ACTIVITY:
Reproduce all records below exactly.

Start of Block
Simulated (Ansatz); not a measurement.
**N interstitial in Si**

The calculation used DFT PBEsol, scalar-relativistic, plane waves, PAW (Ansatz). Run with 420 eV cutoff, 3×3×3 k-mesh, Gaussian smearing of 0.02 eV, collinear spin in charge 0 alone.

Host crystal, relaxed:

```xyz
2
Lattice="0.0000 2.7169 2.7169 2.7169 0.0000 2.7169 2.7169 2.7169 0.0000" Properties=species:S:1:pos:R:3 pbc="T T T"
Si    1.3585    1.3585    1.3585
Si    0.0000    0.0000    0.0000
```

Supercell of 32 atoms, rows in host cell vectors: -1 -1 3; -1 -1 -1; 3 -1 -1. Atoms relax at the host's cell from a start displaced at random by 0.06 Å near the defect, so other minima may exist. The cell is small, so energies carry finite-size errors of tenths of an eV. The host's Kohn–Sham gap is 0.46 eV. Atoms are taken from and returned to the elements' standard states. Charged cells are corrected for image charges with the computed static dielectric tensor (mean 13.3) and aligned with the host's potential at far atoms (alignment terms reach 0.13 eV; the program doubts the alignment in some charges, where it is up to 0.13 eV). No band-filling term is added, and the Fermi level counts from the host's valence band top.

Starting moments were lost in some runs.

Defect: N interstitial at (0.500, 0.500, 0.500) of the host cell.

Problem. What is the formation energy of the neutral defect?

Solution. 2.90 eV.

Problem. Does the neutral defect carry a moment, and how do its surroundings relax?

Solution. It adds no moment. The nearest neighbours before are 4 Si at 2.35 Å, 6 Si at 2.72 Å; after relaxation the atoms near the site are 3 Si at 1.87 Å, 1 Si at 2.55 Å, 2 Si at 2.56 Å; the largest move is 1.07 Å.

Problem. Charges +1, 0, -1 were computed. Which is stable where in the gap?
End of Block

ANSWER AREA:
Simulated (Ansatz); not a measurement.
**N interstitial in Si**

The calculation used DFT PBEsol, scalar-relativistic, plane waves, PAW (Ansatz). Run with 420 eV cutoff, 3×3×3 k-mesh, Gaussian smearing of 0.02 eV, collinear spin in charge 0 alone.

Host crystal, relaxed:

```xyz
2
Lattice="0.0000 2.7169 2.7169 2.7169 0.0000 2.7169 2.7169 2.7169 0.0000" Properties=species:S:1:pos:R:3 pbc="T T T"
Si    1.3585    1.3585    1.3585
Si    0.0000    0.0000    0.0000
```

Supercell of 32 atoms, rows in host cell vectors: -1 -1 3; -1 -1 -1; 3 -1 -1. Atoms relax at the host's cell from a start displaced at random by 0.06 Å near the defect, so other minima may exist. The cell is small, so energies carry finite-size errors of tenths of an eV. The host's Kohn–Sham gap is 0.46 eV. Atoms are taken from and returned to the elements' standard states. Charged cells are corrected for image charges with the computed static dielectric tensor (mean 13.3) and aligned with the host's potential at far atoms (alignment terms reach 0.13 eV; the program doubts the alignment in some charges, where it is up to 0.13 eV). No band-filling term is added, and the Fermi level counts from the host's valence band top.

Starting moments were lost in some runs.

Defect: N interstitial at (0.500, 0.500, 0.500) of the host cell.

Problem. What is the formation energy of the neutral defect?

Solution. 2.90 eV.

Problem. Does the neutral defect carry a moment, and how do its surroundings relax?

Solution. It adds no moment. The nearest neighbours before are 4 Si at 2.35 Å, 6 Si at 2.72 Å; after relaxation the atoms near the site are 3 Si at 1.87 Å, 1 Si at 2.55 Å, 2 Si at 2.56 Å; the largest move is 1.07 Å.

Problem. Charges +1, 0, -1 were computed. Which is stable where in the gap?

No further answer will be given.